=== BRIEF ===
Each entry is to be output as written, so that none is missing.

START INPUT DATA

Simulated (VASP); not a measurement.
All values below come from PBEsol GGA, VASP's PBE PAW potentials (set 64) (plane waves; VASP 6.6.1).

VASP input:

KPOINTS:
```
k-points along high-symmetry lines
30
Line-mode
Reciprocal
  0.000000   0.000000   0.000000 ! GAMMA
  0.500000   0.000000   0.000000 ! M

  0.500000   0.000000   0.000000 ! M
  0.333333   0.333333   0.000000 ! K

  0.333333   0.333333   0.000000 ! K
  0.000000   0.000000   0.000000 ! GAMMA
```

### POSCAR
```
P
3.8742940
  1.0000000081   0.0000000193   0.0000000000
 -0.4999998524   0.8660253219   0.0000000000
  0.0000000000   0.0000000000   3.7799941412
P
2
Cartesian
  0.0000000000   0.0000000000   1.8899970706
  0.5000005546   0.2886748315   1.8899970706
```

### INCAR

END INPUT DATA

=== ANSWER BOX ===
Simulated (VASP); not a measurement.
All values below come from PBEsol GGA, VASP's PBE PAW potentials (set 64) (plane waves; VASP 6.6.1).

VASP input:

KPOINTS:
```
k-points along high-symmetry lines
30
Line-mode
Reciprocal
  0.000000   0.000000   0.000000 ! GAMMA
  0.500000   0.000000   0.000000 ! M

  0.500000   0.000000   0.000000 ! M
  0.333333   0.333333   0.000000 ! K

  0.333333   0.333333   0.000000 ! K
  0.000000   0.000000   0.000000 ! GAMMA
```

### POSCAR
```
P
3.8742940
  1.0000000081   0.0000000193   0.0000000000
 -0.4999998524   0.8660253219   0.0000000000
  0.0000000000   0.0000000000   3.7799941412
P
2
Cartesian
  0.0000000000   0.0000000000   1.8899970706
  0.5000005546   0.2886748315   1.8899970706
```

### INCAR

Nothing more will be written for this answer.